:: Brief ::
Using the entries below, output each line exactly from the first through the one that contains "Question: What is wrong with this input?".

:: Supplied records ::
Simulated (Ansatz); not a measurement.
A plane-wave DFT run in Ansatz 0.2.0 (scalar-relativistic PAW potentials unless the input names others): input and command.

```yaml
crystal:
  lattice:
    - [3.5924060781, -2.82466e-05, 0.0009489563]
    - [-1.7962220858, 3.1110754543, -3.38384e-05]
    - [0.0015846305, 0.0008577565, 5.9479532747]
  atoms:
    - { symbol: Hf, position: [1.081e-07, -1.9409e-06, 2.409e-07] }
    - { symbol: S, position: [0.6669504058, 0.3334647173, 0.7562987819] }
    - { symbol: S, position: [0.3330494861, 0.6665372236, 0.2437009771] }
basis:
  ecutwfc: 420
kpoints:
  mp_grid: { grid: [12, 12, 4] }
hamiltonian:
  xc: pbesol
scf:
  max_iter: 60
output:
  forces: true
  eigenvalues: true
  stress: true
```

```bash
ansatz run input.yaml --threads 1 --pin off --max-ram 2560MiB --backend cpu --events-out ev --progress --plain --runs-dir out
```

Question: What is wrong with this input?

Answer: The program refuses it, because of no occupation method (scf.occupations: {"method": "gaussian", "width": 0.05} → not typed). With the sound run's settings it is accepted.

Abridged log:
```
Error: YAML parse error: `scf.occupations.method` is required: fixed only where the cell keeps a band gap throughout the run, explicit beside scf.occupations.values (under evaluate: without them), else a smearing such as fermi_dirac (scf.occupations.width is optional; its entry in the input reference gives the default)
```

:: Exercise response ::
Simulated (Ansatz); not a measurement.
A plane-wave DFT run in Ansatz 0.2.0 (scalar-relativistic PAW potentials unless the input names others): input and command.

```yaml
crystal:
  lattice:
    - [3.5924060781, -2.82466e-05, 0.0009489563]
    - [-1.7962220858, 3.1110754543, -3.38384e-05]
    - [0.0015846305, 0.0008577565, 5.9479532747]
  atoms:
    - { symbol: Hf, position: [1.081e-07, -1.9409e-06, 2.409e-07] }
    - { symbol: S, position: [0.6669504058, 0.3334647173, 0.7562987819] }
    - { symbol: S, position: [0.3330494861, 0.6665372236, 0.2437009771] }
basis:
  ecutwfc: 420
kpoints:
  mp_grid: { grid: [12, 12, 4] }
hamiltonian:
  xc: pbesol
scf:
  max_iter: 60
output:
  forces: true
  eigenvalues: true
  stress: true
```

```bash
ansatz run input.yaml --threads 1 --pin off --max-ram 2560MiB --backend cpu --events-out ev --progress --plain --runs-dir out
```

Question: What is wrong with this input?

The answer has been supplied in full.